• **Assigned task**
From the first line to the last, reproduce the records exactly.

····················

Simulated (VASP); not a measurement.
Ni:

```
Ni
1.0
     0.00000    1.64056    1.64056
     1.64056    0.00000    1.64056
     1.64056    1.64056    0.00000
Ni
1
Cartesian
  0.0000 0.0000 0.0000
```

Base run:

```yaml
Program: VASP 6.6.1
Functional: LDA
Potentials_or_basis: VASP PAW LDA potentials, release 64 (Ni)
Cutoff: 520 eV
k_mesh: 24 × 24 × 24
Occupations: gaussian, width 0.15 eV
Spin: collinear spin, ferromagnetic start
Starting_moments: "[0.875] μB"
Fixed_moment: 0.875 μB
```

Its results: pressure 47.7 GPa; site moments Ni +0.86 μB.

····················

• **Answer box**
Simulated (VASP); not a measurement.
Ni:

```
Ni
1.0
     0.00000    1.64056    1.64056
     1.64056    0.00000    1.64056
     1.64056    1.64056    0.00000
Ni
1
Cartesian
  0.0000 0.0000 0.0000
```

Base run:

```yaml
Program: VASP 6.6.1
Functional: LDA
Potentials_or_basis: VASP PAW LDA potentials, release 64 (Ni)
Cutoff: 520 eV
k_mesh: 24 × 24 × 24
Occupations: gaussian, width 0.15 eV
Spin: collinear spin, ferromagnetic start
Starting_moments: "[0.875] μB"
Fixed_moment: 0.875 μB
```

Its results: pressure 47.7 GPa; site moments Ni +0.86 μB.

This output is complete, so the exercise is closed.